These records need to be repeated exactly, every one of them.

*** Opening RAW DATA ***

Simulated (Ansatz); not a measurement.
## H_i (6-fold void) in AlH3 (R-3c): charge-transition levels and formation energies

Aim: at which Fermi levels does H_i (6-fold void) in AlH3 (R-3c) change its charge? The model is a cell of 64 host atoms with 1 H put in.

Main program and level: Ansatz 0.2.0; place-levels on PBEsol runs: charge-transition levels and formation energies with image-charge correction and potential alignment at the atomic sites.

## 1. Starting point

*** Closing RAW DATA ***

# EXERCISE SOLUTION
Simulated (Ansatz); not a measurement.
## H_i (6-fold void) in AlH3 (R-3c): charge-transition levels and formation energies

Aim: at which Fermi levels does H_i (6-fold void) in AlH3 (R-3c) change its charge? The model is a cell of 64 host atoms with 1 H put in.

Main program and level: Ansatz 0.2.0; place-levels on PBEsol runs: charge-transition levels and formation energies with image-charge correction and potential alignment at the atomic sites.

## 1. Starting point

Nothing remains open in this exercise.